Work task
Only the opening lines of the listing, through the one with "Aim: the single point of GaN with PBEsol.", are to be retyped, each exactly as it stands.

[[ Recorded data open ]]

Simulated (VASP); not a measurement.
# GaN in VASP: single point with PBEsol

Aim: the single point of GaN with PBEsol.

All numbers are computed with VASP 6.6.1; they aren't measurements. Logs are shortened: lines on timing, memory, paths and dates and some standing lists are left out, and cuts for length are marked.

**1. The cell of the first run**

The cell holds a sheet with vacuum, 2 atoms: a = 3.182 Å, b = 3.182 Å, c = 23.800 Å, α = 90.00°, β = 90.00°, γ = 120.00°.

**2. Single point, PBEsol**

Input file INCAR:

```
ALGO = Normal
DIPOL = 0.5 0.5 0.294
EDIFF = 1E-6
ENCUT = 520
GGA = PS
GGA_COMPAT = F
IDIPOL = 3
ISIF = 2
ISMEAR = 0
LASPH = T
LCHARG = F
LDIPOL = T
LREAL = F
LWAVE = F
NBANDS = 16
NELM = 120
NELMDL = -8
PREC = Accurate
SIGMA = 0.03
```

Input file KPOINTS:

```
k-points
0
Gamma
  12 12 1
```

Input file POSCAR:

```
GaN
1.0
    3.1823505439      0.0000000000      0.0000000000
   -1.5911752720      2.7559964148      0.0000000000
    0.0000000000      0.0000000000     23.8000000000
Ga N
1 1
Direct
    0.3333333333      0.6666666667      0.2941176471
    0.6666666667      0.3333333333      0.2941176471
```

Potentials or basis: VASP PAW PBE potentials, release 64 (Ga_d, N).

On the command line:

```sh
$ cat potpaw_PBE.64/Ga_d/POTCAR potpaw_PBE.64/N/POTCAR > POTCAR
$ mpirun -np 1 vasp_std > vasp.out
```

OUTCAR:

[[ Recorded data closed ]]

Task answer
Simulated (VASP); not a measurement.
# GaN in VASP: single point with PBEsol

Aim: the single point of GaN with PBEsol.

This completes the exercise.